● Data
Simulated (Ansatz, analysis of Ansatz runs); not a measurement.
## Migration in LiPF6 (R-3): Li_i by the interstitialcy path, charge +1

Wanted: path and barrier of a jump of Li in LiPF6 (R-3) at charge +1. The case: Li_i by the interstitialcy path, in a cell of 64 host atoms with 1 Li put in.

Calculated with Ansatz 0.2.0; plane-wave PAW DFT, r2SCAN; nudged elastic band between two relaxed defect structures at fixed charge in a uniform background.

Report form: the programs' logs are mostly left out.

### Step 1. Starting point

● Work order
All that is wanted is the run of lines from the start of the data through the line containing "Report form: the", copied word for word.

● Response box
Simulated (Ansatz, analysis of Ansatz runs); not a measurement.
## Migration in LiPF6 (R-3): Li_i by the interstitialcy path, charge +1

Wanted: path and barrier of a jump of Li in LiPF6 (R-3) at charge +1. The case: Li_i by the interstitialcy path, in a cell of 64 host atoms with 1 Li put in.

Calculated with Ansatz 0.2.0; plane-wave PAW DFT, r2SCAN; nudged elastic band between two relaxed defect structures at fixed charge in a uniform background.

Report form: the programs' logs are mostly left out.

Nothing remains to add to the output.